> [Information shown]

↓

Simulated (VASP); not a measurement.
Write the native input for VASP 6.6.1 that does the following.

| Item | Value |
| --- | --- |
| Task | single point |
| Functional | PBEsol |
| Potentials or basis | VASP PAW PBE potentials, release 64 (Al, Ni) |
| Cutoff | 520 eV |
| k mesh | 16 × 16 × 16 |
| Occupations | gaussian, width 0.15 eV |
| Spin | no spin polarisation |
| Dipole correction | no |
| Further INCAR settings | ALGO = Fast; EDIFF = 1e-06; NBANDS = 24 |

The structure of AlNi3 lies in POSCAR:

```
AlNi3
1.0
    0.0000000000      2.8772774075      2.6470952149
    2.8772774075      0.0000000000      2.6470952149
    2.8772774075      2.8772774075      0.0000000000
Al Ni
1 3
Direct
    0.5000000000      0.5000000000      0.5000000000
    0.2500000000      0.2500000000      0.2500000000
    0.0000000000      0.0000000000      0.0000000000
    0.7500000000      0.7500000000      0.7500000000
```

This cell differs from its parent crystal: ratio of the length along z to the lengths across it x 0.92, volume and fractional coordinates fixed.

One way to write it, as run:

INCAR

↑

> [Required action] After reading through the records, retype all of them exactly.

> [Exercise result]
Simulated (VASP); not a measurement.
Write the native input for VASP 6.6.1 that does the following.

| Item | Value |
| --- | --- |
| Task | single point |
| Functional | PBEsol |
| Potentials or basis | VASP PAW PBE potentials, release 64 (Al, Ni) |
| Cutoff | 520 eV |
| k mesh | 16 × 16 × 16 |
| Occupations | gaussian, width 0.15 eV |
| Spin | no spin polarisation |
| Dipole correction | no |
| Further INCAR settings | ALGO = Fast; EDIFF = 1e-06; NBANDS = 24 |

The structure of AlNi3 lies in POSCAR:

```
AlNi3
1.0
    0.0000000000      2.8772774075      2.6470952149
    2.8772774075      0.0000000000      2.6470952149
    2.8772774075      2.8772774075      0.0000000000
Al Ni
1 3
Direct
    0.5000000000      0.5000000000      0.5000000000
    0.2500000000      0.2500000000      0.2500000000
    0.0000000000      0.0000000000      0.0000000000
    0.7500000000      0.7500000000      0.7500000000
```

This cell differs from its parent crystal: ratio of the length along z to the lengths across it x 0.92, volume and fractional coordinates fixed.

One way to write it, as run:

INCAR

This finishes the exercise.